Assignment:
Write out the data exactly from its first line onward, ending with the line in which "Output of the" appears.

+++++

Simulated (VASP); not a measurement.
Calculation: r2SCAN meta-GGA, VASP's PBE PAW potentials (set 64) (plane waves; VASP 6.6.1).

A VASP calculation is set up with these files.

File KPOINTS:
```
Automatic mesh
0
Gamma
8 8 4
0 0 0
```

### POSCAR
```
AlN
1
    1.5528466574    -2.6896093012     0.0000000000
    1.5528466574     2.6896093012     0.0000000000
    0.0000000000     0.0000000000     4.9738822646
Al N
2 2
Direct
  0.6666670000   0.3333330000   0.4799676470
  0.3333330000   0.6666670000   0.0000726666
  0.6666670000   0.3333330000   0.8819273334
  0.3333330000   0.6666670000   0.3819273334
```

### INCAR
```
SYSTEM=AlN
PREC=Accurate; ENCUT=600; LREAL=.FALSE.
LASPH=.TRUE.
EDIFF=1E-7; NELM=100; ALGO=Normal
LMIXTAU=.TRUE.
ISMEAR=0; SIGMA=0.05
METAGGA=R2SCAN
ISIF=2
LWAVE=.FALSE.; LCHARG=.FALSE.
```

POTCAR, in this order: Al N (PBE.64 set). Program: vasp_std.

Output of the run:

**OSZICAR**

+++++

Task response:
Simulated (VASP); not a measurement.
Calculation: r2SCAN meta-GGA, VASP's PBE PAW potentials (set 64) (plane waves; VASP 6.6.1).

A VASP calculation is set up with these files.

File KPOINTS:
```
Automatic mesh
0
Gamma
8 8 4
0 0 0
```

### POSCAR
```
AlN
1
    1.5528466574    -2.6896093012     0.0000000000
    1.5528466574     2.6896093012     0.0000000000
    0.0000000000     0.0000000000     4.9738822646
Al N
2 2
Direct
  0.6666670000   0.3333330000   0.4799676470
  0.3333330000   0.6666670000   0.0000726666
  0.6666670000   0.3333330000   0.8819273334
  0.3333330000   0.6666670000   0.3819273334
```

### INCAR
```
SYSTEM=AlN
PREC=Accurate; ENCUT=600; LREAL=.FALSE.
LASPH=.TRUE.
EDIFF=1E-7; NELM=100; ALGO=Normal
LMIXTAU=.TRUE.
ISMEAR=0; SIGMA=0.05
METAGGA=R2SCAN
ISIF=2
LWAVE=.FALSE.; LCHARG=.FALSE.
```

POTCAR, in this order: Al N (PBE.64 set). Program: vasp_std.

Output of the run:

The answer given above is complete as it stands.